* WORK TASK
Output exactly the lines that run from the top of the entries to the line holding "The reference is", including both of those lines.

* EXCERPTED DATA
______________________________
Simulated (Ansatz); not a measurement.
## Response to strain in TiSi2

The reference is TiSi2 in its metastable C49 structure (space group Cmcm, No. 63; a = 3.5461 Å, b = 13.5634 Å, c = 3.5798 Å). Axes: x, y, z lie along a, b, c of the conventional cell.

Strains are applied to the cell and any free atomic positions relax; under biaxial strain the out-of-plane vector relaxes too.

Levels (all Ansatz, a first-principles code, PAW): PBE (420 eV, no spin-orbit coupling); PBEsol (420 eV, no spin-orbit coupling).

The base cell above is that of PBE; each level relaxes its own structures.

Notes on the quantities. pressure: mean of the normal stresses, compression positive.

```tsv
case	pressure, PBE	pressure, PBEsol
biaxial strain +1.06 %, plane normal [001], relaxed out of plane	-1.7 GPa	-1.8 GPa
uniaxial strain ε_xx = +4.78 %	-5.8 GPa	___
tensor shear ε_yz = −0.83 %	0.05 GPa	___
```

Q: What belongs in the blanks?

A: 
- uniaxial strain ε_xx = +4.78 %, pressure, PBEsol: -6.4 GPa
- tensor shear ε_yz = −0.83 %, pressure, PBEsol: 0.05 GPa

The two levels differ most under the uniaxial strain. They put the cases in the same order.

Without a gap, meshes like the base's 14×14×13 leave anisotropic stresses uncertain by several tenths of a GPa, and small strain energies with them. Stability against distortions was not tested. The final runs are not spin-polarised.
______________________________

* WRITTEN ANSWER
Simulated (Ansatz); not a measurement.
## Response to strain in TiSi2

The reference is TiSi2 in its metastable C49 structure (space group Cmcm, No. 63; a = 3.5461 Å, b = 13.5634 Å, c = 3.5798 Å). Axes: x, y, z lie along a, b, c of the conventional cell.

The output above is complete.